Task item:
Below is a listing; copy all of it exactly.

———

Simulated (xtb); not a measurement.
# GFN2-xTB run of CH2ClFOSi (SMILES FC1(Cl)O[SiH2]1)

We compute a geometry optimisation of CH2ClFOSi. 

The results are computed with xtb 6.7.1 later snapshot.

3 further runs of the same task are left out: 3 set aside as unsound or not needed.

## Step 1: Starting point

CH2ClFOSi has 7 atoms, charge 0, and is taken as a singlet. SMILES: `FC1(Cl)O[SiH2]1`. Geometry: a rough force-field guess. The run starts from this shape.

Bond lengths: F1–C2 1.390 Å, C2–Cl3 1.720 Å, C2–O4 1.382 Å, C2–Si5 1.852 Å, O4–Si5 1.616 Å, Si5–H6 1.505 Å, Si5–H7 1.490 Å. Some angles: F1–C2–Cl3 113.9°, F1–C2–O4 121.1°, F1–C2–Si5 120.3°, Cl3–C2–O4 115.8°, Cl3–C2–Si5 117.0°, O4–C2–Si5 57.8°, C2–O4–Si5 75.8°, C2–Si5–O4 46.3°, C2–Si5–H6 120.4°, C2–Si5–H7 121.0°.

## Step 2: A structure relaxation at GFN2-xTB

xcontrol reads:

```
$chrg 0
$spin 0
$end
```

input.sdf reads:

———

Task output:
Simulated (xtb); not a measurement.
# GFN2-xTB run of CH2ClFOSi (SMILES FC1(Cl)O[SiH2]1)

We compute a geometry optimisation of CH2ClFOSi. 

The results are computed with xtb 6.7.1 later snapshot.

3 further runs of the same task are left out: 3 set aside as unsound or not needed.

## Step 1: Starting point

CH2ClFOSi has 7 atoms, charge 0, and is taken as a singlet. SMILES: `FC1(Cl)O[SiH2]1`. Geometry: a rough force-field guess. The run starts from this shape.

Bond lengths: F1–C2 1.390 Å, C2–Cl3 1.720 Å, C2–O4 1.382 Å, C2–Si5 1.852 Å, O4–Si5 1.616 Å, Si5–H6 1.505 Å, Si5–H7 1.490 Å. Some angles: F1–C2–Cl3 113.9°, F1–C2–O4 121.1°, F1–C2–Si5 120.3°, Cl3–C2–O4 115.8°, Cl3–C2–Si5 117.0°, O4–C2–Si5 57.8°, C2–O4–Si5 75.8°, C2–Si5–O4 46.3°, C2–Si5–H6 120.4°, C2–Si5–H7 121.0°.

## Step 2: A structure relaxation at GFN2-xTB

xcontrol reads:

```
$chrg 0
$spin 0
$end
```

input.sdf reads:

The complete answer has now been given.